START RAW DATA

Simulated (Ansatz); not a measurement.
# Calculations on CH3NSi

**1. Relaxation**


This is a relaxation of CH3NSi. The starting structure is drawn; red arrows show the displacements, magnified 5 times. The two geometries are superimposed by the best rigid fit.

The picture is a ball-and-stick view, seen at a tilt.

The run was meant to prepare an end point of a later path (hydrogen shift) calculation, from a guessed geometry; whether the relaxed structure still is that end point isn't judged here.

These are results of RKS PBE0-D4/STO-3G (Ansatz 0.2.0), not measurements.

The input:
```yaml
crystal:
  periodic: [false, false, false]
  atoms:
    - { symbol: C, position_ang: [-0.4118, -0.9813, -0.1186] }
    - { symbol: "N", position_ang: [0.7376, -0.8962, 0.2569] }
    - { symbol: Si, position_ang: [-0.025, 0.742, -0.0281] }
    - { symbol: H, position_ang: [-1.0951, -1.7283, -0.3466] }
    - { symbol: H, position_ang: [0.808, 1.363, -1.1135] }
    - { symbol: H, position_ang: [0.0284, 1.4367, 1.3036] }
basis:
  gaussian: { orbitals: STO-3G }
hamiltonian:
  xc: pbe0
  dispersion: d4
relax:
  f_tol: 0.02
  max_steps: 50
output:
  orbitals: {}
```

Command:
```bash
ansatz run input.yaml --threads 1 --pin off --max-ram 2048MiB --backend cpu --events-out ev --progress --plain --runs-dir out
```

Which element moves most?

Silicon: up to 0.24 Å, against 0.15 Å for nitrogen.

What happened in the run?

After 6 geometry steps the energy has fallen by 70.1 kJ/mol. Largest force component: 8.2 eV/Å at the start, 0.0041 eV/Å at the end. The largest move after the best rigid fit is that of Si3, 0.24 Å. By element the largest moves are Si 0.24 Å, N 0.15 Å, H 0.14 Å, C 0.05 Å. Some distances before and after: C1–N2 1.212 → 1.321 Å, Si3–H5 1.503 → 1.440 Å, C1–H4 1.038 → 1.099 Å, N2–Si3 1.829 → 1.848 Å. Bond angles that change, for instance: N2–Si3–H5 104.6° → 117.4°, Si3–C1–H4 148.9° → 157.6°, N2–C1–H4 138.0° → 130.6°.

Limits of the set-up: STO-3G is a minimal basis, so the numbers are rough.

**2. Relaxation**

END RAW DATA

> WORK ORDER
Retype only this portion of the data above: the line containing "These are results", the line containing "Limits of the", and all lines between them, exactly.

> RESPONSE AREA
These are results of RKS PBE0-D4/STO-3G (Ansatz 0.2.0), not measurements.

The input:
```yaml
crystal:
  periodic: [false, false, false]
  atoms:
    - { symbol: C, position_ang: [-0.4118, -0.9813, -0.1186] }
    - { symbol: "N", position_ang: [0.7376, -0.8962, 0.2569] }
    - { symbol: Si, position_ang: [-0.025, 0.742, -0.0281] }
    - { symbol: H, position_ang: [-1.0951, -1.7283, -0.3466] }
    - { symbol: H, position_ang: [0.808, 1.363, -1.1135] }
    - { symbol: H, position_ang: [0.0284, 1.4367, 1.3036] }
basis:
  gaussian: { orbitals: STO-3G }
hamiltonian:
  xc: pbe0
  dispersion: d4
relax:
  f_tol: 0.02
  max_steps: 50
output:
  orbitals: {}
```

Command:
```bash
ansatz run input.yaml --threads 1 --pin off --max-ram 2048MiB --backend cpu --events-out ev --progress --plain --runs-dir out
```

Which element moves most?

Silicon: up to 0.24 Å, against 0.15 Å for nitrogen.

What happened in the run?

After 6 geometry steps the energy has fallen by 70.1 kJ/mol. Largest force component: 8.2 eV/Å at the start, 0.0041 eV/Å at the end. The largest move after the best rigid fit is that of Si3, 0.24 Å. By element the largest moves are Si 0.24 Å, N 0.15 Å, H 0.14 Å, C 0.05 Å. Some distances before and after: C1–N2 1.212 → 1.321 Å, Si3–H5 1.503 → 1.440 Å, C1–H4 1.038 → 1.099 Å, N2–Si3 1.829 → 1.848 Å. Bond angles that change, for instance: N2–Si3–H5 104.6° → 117.4°, Si3–C1–H4 148.9° → 157.6°, N2–C1–H4 138.0° → 130.6°.

Limits of the set-up: STO-3G is a minimal basis, so the numbers are rough.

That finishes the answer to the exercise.